─── Dataset extract

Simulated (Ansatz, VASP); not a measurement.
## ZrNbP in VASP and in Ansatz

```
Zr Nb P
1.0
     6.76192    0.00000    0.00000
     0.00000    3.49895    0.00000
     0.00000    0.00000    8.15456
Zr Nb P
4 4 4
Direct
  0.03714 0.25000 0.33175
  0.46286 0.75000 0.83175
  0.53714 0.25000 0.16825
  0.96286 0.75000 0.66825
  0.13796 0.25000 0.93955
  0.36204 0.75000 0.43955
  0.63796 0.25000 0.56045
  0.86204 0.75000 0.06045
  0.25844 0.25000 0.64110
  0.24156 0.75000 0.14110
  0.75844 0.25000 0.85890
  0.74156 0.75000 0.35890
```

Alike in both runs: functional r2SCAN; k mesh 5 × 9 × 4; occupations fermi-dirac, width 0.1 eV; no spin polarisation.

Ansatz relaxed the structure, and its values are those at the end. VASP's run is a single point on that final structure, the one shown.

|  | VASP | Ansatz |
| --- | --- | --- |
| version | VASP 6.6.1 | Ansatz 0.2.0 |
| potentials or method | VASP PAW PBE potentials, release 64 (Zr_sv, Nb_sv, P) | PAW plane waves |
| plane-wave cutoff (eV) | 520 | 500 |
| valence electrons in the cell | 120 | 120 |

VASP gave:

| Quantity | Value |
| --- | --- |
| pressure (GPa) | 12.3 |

──────

The full listing above needs to be given again exactly.

Simulated (Ansatz, VASP); not a measurement.
## ZrNbP in VASP and in Ansatz

```
Zr Nb P
1.0
     6.76192    0.00000    0.00000
     0.00000    3.49895    0.00000
     0.00000    0.00000    8.15456
Zr Nb P
4 4 4
Direct
  0.03714 0.25000 0.33175
  0.46286 0.75000 0.83175
  0.53714 0.25000 0.16825
  0.96286 0.75000 0.66825
  0.13796 0.25000 0.93955
  0.36204 0.75000 0.43955
  0.63796 0.25000 0.56045
  0.86204 0.75000 0.06045
  0.25844 0.25000 0.64110
  0.24156 0.75000 0.14110
  0.75844 0.25000 0.85890
  0.74156 0.75000 0.35890
```

Alike in both runs: functional r2SCAN; k mesh 5 × 9 × 4; occupations fermi-dirac, width 0.1 eV; no spin polarisation.

Ansatz relaxed the structure, and its values are those at the end. VASP's run is a single point on that final structure, the one shown.

|  | VASP | Ansatz |
| --- | --- | --- |
| version | VASP 6.6.1 | Ansatz 0.2.0 |
| potentials or method | VASP PAW PBE potentials, release 64 (Zr_sv, Nb_sv, P) | PAW plane waves |
| plane-wave cutoff (eV) | 520 | 500 |
| valence electrons in the cell | 120 | 120 |

VASP gave:

| Quantity | Value |
| --- | --- |
| pressure (GPa) | 12.3 |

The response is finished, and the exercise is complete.